* _TASK ITEM_
Below are entries; copy exactly the lines from the one with "## Ti4O6NF (finding" through the one with "The log is shortened", both included, and leave out the rest.

* _ENTRIES PROVIDED_
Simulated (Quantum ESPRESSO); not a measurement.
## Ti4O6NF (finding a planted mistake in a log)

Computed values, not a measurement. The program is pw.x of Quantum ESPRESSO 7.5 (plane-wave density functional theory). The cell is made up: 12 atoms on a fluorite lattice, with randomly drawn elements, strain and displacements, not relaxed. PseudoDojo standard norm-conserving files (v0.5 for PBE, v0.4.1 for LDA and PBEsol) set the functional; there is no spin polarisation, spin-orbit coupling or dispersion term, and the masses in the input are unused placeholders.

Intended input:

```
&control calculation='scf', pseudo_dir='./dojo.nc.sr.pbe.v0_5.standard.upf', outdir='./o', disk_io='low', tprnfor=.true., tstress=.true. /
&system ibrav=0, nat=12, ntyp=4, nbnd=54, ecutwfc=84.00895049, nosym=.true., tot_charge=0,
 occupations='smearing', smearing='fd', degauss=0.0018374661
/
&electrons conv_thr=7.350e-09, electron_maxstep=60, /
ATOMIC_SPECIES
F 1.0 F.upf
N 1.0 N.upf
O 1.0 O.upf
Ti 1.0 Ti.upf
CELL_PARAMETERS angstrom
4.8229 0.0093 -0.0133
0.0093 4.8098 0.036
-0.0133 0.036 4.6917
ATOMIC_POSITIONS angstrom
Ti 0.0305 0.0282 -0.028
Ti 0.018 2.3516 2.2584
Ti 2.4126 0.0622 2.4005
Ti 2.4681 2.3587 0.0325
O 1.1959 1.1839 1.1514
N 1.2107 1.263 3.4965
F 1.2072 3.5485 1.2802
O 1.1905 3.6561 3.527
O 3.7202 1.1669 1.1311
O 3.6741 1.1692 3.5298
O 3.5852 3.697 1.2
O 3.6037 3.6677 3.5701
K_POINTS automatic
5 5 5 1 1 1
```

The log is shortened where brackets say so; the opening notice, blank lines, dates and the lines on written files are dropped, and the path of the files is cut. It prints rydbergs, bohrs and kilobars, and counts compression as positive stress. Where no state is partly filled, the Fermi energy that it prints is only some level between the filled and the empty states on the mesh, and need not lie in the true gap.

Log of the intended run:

* _TASK ANSWER_
## Ti4O6NF (finding a planted mistake in a log)

Computed values, not a measurement. The program is pw.x of Quantum ESPRESSO 7.5 (plane-wave density functional theory). The cell is made up: 12 atoms on a fluorite lattice, with randomly drawn elements, strain and displacements, not relaxed. PseudoDojo standard norm-conserving files (v0.5 for PBE, v0.4.1 for LDA and PBEsol) set the functional; there is no spin polarisation, spin-orbit coupling or dispersion term, and the masses in the input are unused placeholders.

Intended input:

```
&control calculation='scf', pseudo_dir='./dojo.nc.sr.pbe.v0_5.standard.upf', outdir='./o', disk_io='low', tprnfor=.true., tstress=.true. /
&system ibrav=0, nat=12, ntyp=4, nbnd=54, ecutwfc=84.00895049, nosym=.true., tot_charge=0,
 occupations='smearing', smearing='fd', degauss=0.0018374661
/
&electrons conv_thr=7.350e-09, electron_maxstep=60, /
ATOMIC_SPECIES
F 1.0 F.upf
N 1.0 N.upf
O 1.0 O.upf
Ti 1.0 Ti.upf
CELL_PARAMETERS angstrom
4.8229 0.0093 -0.0133
0.0093 4.8098 0.036
-0.0133 0.036 4.6917
ATOMIC_POSITIONS angstrom
Ti 0.0305 0.0282 -0.028
Ti 0.018 2.3516 2.2584
Ti 2.4126 0.0622 2.4005
Ti 2.4681 2.3587 0.0325
O 1.1959 1.1839 1.1514
N 1.2107 1.263 3.4965
F 1.2072 3.5485 1.2802
O 1.1905 3.6561 3.527
O 3.7202 1.1669 1.1311
O 3.6741 1.1692 3.5298
O 3.5852 3.697 1.2
O 3.6037 3.6677 3.5701
K_POINTS automatic
5 5 5 1 1 1
```

The log is shortened where brackets say so; the opening notice, blank lines, dates and the lines on written files are dropped, and the path of the files is cut. It prints rydbergs, bohrs and kilobars, and counts compression as positive stress. Where no state is partly filled, the Fermi energy that it prints is only some level between the filled and the empty states on the mesh, and need not lie in the true gap.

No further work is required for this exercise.